——————————

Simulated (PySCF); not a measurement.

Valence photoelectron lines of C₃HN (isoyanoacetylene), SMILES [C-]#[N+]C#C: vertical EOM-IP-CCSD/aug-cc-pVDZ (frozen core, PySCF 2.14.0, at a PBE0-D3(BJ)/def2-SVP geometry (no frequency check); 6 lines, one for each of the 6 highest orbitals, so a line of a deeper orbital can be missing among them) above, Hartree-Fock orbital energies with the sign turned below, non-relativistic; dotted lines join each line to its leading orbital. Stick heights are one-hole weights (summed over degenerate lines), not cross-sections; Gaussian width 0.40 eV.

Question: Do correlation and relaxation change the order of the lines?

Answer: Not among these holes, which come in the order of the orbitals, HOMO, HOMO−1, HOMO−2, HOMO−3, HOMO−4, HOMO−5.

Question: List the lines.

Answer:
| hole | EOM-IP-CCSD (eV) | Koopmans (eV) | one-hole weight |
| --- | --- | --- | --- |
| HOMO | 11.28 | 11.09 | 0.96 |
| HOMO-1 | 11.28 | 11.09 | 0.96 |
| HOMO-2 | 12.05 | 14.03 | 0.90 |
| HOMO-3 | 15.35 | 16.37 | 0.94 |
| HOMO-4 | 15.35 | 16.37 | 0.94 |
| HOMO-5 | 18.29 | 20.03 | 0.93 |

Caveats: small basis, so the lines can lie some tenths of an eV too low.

——————————

Exercise:
Make an exact copy of all the lines above.

Problem solution:
Simulated (PySCF); not a measurement.

Valence photoelectron lines of C₃HN (isoyanoacetylene), SMILES [C-]#[N+]C#C: vertical EOM-IP-CCSD/aug-cc-pVDZ (frozen core, PySCF 2.14.0, at a PBE0-D3(BJ)/def2-SVP geometry (no frequency check); 6 lines, one for each of the 6 highest orbitals, so a line of a deeper orbital can be missing among them) above, Hartree-Fock orbital energies with the sign turned below, non-relativistic; dotted lines join each line to its leading orbital. Stick heights are one-hole weights (summed over degenerate lines), not cross-sections; Gaussian width 0.40 eV.

Question: Do correlation and relaxation change the order of the lines?

Answer: Not among these holes, which come in the order of the orbitals, HOMO, HOMO−1, HOMO−2, HOMO−3, HOMO−4, HOMO−5.

Question: List the lines.

Answer:
| hole | EOM-IP-CCSD (eV) | Koopmans (eV) | one-hole weight |
| --- | --- | --- | --- |
| HOMO | 11.28 | 11.09 | 0.96 |
| HOMO-1 | 11.28 | 11.09 | 0.96 |
| HOMO-2 | 12.05 | 14.03 | 0.90 |
| HOMO-3 | 15.35 | 16.37 | 0.94 |
| HOMO-4 | 15.35 | 16.37 | 0.94 |
| HOMO-5 | 18.29 | 20.03 | 0.93 |

Caveats: small basis, so the lines can lie some tenths of an eV too low.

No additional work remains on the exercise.